--------------------------------------------------

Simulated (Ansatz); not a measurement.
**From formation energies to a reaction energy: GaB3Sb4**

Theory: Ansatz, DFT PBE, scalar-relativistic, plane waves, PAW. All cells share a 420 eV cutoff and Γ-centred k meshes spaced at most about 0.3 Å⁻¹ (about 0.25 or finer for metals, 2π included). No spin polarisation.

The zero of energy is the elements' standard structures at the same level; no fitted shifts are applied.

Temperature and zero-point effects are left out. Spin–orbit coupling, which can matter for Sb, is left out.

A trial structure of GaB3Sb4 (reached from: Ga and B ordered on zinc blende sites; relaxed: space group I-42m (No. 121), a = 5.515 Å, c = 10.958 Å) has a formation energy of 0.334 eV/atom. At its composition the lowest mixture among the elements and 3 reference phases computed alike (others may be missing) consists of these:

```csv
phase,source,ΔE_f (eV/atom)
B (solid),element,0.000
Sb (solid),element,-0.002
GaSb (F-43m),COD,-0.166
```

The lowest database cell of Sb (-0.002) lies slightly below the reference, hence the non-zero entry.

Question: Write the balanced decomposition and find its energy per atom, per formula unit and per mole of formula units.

--------------------------------------------------

### Activity
Start at the first line of the entries above. Set down each line exactly through the one with "Theory: Ansatz, DFT", and stop there.

### Task output
Simulated (Ansatz); not a measurement.
**From formation energies to a reaction energy: GaB3Sb4**

Theory: Ansatz, DFT PBE, scalar-relativistic, plane waves, PAW. All cells share a 420 eV cutoff and Γ-centred k meshes spaced at most about 0.3 Å⁻¹ (about 0.25 or finer for metals, 2π included). No spin polarisation.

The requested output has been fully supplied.